- _ENTRIES SUPPLIED_
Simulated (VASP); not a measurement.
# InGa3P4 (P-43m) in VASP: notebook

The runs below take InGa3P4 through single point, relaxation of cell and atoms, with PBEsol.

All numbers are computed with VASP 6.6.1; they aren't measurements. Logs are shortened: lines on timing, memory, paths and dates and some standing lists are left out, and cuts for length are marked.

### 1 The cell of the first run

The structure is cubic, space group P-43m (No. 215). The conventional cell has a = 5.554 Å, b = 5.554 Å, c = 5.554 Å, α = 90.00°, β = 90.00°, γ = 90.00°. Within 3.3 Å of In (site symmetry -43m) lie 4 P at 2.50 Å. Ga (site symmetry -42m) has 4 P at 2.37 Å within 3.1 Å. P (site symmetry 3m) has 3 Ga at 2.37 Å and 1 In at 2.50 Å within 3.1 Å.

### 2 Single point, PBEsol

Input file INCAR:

- _WORK INSTRUCTION_
Once you have read the records above, write them all out exactly.

- _ANSWER AREA_
Simulated (VASP); not a measurement.
# InGa3P4 (P-43m) in VASP: notebook

The runs below take InGa3P4 through single point, relaxation of cell and atoms, with PBEsol.

All numbers are computed with VASP 6.6.1; they aren't measurements. Logs are shortened: lines on timing, memory, paths and dates and some standing lists are left out, and cuts for length are marked.

### 1 The cell of the first run

The structure is cubic, space group P-43m (No. 215). The conventional cell has a = 5.554 Å, b = 5.554 Å, c = 5.554 Å, α = 90.00°, β = 90.00°, γ = 90.00°. Within 3.3 Å of In (site symmetry -43m) lie 4 P at 2.50 Å. Ga (site symmetry -42m) has 4 P at 2.37 Å within 3.1 Å. P (site symmetry 3m) has 3 Ga at 2.37 Å and 1 In at 2.50 Å within 3.1 Å.

### 2 Single point, PBEsol

Input file INCAR:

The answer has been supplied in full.